> _Activity_
Write out the records once more, exactly as given.

> _Given entries_
--- START ---

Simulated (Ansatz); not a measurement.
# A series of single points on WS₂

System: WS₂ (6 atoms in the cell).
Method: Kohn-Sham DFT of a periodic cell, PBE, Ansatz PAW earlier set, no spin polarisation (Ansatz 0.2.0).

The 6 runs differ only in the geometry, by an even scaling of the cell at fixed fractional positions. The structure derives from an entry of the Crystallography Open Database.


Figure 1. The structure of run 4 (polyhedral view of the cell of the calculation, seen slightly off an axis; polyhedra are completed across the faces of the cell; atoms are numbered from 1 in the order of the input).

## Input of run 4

--- END ---

> _Result_
Simulated (Ansatz); not a measurement.
# A series of single points on WS₂

System: WS₂ (6 atoms in the cell).
Method: Kohn-Sham DFT of a periodic cell, PBE, Ansatz PAW earlier set, no spin polarisation (Ansatz 0.2.0).

The 6 runs differ only in the geometry, by an even scaling of the cell at fixed fractional positions. The structure derives from an entry of the Crystallography Open Database.


Figure 1. The structure of run 4 (polyhedral view of the cell of the calculation, seen slightly off an axis; polyhedra are completed across the faces of the cell; atoms are numbered from 1 in the order of the input).

## Input of run 4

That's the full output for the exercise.